## WORK TASK
Word for word, restate every line of the material.

(Beginning of ENTRIES PROVIDED)

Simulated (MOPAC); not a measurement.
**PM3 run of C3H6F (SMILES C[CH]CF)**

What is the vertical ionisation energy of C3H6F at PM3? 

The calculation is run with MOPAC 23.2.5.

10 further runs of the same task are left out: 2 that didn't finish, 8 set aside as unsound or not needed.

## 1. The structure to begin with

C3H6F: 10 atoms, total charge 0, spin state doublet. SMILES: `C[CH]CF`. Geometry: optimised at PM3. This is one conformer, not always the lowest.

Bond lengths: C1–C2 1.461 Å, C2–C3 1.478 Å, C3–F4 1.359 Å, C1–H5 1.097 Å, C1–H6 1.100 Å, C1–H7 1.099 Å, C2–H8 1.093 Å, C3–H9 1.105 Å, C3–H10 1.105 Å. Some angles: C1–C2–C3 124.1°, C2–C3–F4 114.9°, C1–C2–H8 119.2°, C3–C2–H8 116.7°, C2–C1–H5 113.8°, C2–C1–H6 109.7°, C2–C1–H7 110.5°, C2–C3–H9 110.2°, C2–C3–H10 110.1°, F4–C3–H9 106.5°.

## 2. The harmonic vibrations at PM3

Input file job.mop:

(End of ENTRIES PROVIDED)

## ANSWER SECTION
Simulated (MOPAC); not a measurement.
**PM3 run of C3H6F (SMILES C[CH]CF)**

What is the vertical ionisation energy of C3H6F at PM3? 

The calculation is run with MOPAC 23.2.5.

10 further runs of the same task are left out: 2 that didn't finish, 8 set aside as unsound or not needed.

## 1. The structure to begin with

C3H6F: 10 atoms, total charge 0, spin state doublet. SMILES: `C[CH]CF`. Geometry: optimised at PM3. This is one conformer, not always the lowest.

Bond lengths: C1–C2 1.461 Å, C2–C3 1.478 Å, C3–F4 1.359 Å, C1–H5 1.097 Å, C1–H6 1.100 Å, C1–H7 1.099 Å, C2–H8 1.093 Å, C3–H9 1.105 Å, C3–H10 1.105 Å. Some angles: C1–C2–C3 124.1°, C2–C3–F4 114.9°, C1–C2–H8 119.2°, C3–C2–H8 116.7°, C2–C1–H5 113.8°, C2–C1–H6 109.7°, C2–C1–H7 110.5°, C2–C3–H9 110.2°, C2–C3–H10 110.1°, F4–C3–H9 106.5°.

## 2. The harmonic vibrations at PM3

Input file job.mop:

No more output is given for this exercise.